***

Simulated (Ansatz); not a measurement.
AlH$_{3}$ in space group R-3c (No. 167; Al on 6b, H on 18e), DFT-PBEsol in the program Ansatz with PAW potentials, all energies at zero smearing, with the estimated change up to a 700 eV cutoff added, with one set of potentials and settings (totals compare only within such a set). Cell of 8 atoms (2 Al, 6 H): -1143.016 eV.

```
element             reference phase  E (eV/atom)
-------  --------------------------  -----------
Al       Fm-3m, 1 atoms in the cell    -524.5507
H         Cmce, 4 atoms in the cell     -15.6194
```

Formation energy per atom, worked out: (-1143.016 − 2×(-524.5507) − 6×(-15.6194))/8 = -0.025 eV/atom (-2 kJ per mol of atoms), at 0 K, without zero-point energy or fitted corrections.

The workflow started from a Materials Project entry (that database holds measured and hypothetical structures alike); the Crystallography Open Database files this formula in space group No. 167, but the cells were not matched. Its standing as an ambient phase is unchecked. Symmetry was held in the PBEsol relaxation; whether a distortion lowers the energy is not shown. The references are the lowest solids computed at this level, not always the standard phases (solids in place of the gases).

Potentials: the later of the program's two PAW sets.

***

■ Assignment ■
Taking the entries above, write out exactly each line from the one holding "H): -1143.016 eV." to the one holding "The workflow started", both included, and stop there.

■ Written reply ■
AlH$_{3}$ in space group R-3c (No. 167; Al on 6b, H on 18e), DFT-PBEsol in the program Ansatz with PAW potentials, all energies at zero smearing, with the estimated change up to a 700 eV cutoff added, with one set of potentials and settings (totals compare only within such a set). Cell of 8 atoms (2 Al, 6 H): -1143.016 eV.

```
element             reference phase  E (eV/atom)
-------  --------------------------  -----------
Al       Fm-3m, 1 atoms in the cell    -524.5507
H         Cmce, 4 atoms in the cell     -15.6194
```

Formation energy per atom, worked out: (-1143.016 − 2×(-524.5507) − 6×(-15.6194))/8 = -0.025 eV/atom (-2 kJ per mol of atoms), at 0 K, without zero-point energy or fitted corrections.

The workflow started from a Materials Project entry (that database holds measured and hypothetical structures alike); the Crystallography Open Database files this formula in space group No. 167, but the cells were not matched. Its standing as an ambient phase is unchecked. Symmetry was held in the PBEsol relaxation; whether a distortion lowers the energy is not shown. The references are the lowest solids computed at this level, not always the standard phases (solids in place of the gases).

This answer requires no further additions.